▸ **WORK REQUEST**: Would you write out all the records again, exactly?

+--

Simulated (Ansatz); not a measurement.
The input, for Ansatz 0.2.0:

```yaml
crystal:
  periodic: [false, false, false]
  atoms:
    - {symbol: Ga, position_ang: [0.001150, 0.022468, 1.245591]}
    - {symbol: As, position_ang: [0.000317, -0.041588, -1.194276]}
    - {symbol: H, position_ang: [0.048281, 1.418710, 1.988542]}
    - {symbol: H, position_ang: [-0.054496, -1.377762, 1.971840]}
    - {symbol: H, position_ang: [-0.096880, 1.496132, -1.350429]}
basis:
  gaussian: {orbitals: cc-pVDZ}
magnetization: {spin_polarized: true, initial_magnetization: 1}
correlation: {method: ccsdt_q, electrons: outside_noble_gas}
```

+--

▸ **RESPONSE AREA**:
Simulated (Ansatz); not a measurement.
The input, for Ansatz 0.2.0:

```yaml
crystal:
  periodic: [false, false, false]
  atoms:
    - {symbol: Ga, position_ang: [0.001150, 0.022468, 1.245591]}
    - {symbol: As, position_ang: [0.000317, -0.041588, -1.194276]}
    - {symbol: H, position_ang: [0.048281, 1.418710, 1.988542]}
    - {symbol: H, position_ang: [-0.054496, -1.377762, 1.971840]}
    - {symbol: H, position_ang: [-0.096880, 1.496132, -1.350429]}
basis:
  gaussian: {orbitals: cc-pVDZ}
magnetization: {spin_polarized: true, initial_magnetization: 1}
correlation: {method: ccsdt_q, electrons: outside_noble_gas}
```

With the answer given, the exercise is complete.